Entries provided Start Marker

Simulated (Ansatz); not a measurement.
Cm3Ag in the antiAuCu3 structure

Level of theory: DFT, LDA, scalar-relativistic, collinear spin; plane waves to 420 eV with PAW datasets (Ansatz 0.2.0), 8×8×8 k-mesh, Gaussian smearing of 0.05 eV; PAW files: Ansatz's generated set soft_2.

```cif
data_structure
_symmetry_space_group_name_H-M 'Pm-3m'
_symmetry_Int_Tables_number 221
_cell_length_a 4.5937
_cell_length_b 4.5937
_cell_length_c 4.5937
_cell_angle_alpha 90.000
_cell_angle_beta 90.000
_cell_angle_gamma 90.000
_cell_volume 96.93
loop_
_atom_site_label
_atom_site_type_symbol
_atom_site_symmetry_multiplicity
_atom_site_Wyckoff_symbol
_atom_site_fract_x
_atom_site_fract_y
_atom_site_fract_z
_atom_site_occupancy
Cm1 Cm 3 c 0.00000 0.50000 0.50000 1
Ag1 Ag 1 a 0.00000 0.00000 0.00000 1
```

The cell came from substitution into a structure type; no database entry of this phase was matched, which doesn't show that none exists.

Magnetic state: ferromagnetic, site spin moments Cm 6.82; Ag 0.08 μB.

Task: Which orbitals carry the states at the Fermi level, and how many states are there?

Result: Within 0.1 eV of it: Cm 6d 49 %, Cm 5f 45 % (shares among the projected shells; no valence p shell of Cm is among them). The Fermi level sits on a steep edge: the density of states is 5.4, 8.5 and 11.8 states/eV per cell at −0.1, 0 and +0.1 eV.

Entries provided End Marker

## Brief
Could you please copy the lines of the listing above exactly, from its first line through the line bearing "Task: Which orbitals", and nothing more?

## Answer box
Simulated (Ansatz); not a measurement.
Cm3Ag in the antiAuCu3 structure

Level of theory: DFT, LDA, scalar-relativistic, collinear spin; plane waves to 420 eV with PAW datasets (Ansatz 0.2.0), 8×8×8 k-mesh, Gaussian smearing of 0.05 eV; PAW files: Ansatz's generated set soft_2.

```cif
data_structure
_symmetry_space_group_name_H-M 'Pm-3m'
_symmetry_Int_Tables_number 221
_cell_length_a 4.5937
_cell_length_b 4.5937
_cell_length_c 4.5937
_cell_angle_alpha 90.000
_cell_angle_beta 90.000
_cell_angle_gamma 90.000
_cell_volume 96.93
loop_
_atom_site_label
_atom_site_type_symbol
_atom_site_symmetry_multiplicity
_atom_site_Wyckoff_symbol
_atom_site_fract_x
_atom_site_fract_y
_atom_site_fract_z
_atom_site_occupancy
Cm1 Cm 3 c 0.00000 0.50000 0.50000 1
Ag1 Ag 1 a 0.00000 0.00000 0.00000 1
```

The cell came from substitution into a structure type; no database entry of this phase was matched, which doesn't show that none exists.

Magnetic state: ferromagnetic, site spin moments Cm 6.82; Ag 0.08 μB.

Task: Which orbitals carry the states at the Fermi level, and how many states are there?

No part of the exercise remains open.